Exercise: Every single record needs to be restated word for word.

Data extract:
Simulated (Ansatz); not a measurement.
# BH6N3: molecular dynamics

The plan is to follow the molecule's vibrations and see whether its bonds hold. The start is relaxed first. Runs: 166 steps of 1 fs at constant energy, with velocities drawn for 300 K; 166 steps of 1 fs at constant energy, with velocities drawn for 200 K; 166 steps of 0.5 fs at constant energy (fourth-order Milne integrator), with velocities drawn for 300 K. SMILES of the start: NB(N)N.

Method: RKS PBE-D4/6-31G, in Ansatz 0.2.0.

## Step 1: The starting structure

Written response:
Simulated (Ansatz); not a measurement.
# BH6N3: molecular dynamics

The plan is to follow the molecule's vibrations and see whether its bonds hold. The start is relaxed first. Runs: 166 steps of 1 fs at constant energy, with velocities drawn for 300 K; 166 steps of 1 fs at constant energy, with velocities drawn for 200 K; 166 steps of 0.5 fs at constant energy (fourth-order Milne integrator), with velocities drawn for 300 K. SMILES of the start: NB(N)N.

Method: RKS PBE-D4/6-31G, in Ansatz 0.2.0.

## Step 1: The starting structure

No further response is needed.